▶ Work task: Your answer must be the records below, printed exactly.

**** Records supplied ****

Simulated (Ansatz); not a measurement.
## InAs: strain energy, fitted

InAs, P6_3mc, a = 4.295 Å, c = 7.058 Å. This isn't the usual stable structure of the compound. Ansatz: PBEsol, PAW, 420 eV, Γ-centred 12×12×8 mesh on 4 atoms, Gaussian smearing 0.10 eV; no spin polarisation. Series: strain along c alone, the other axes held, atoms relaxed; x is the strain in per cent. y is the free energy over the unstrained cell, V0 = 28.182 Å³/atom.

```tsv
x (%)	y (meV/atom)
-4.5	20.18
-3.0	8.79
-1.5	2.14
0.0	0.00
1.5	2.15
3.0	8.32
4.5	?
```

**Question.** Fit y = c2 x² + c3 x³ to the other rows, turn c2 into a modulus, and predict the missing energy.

****

▶ Response area:
Simulated (Ansatz); not a measurement.
## InAs: strain energy, fitted

InAs, P6_3mc, a = 4.295 Å, c = 7.058 Å. This isn't the usual stable structure of the compound. Ansatz: PBEsol, PAW, 420 eV, Γ-centred 12×12×8 mesh on 4 atoms, Gaussian smearing 0.10 eV; no spin polarisation. Series: strain along c alone, the other axes held, atoms relaxed; x is the strain in per cent. y is the free energy over the unstrained cell, V0 = 28.182 Å³/atom.

```tsv
x (%)	y (meV/atom)
-4.5	20.18
-3.0	8.79
-1.5	2.14
0.0	0.00
1.5	2.15
3.0	8.32
4.5	?
```

**Question.** Fit y = c2 x² + c3 x³ to the other rows, turn c2 into a modulus, and predict the missing energy.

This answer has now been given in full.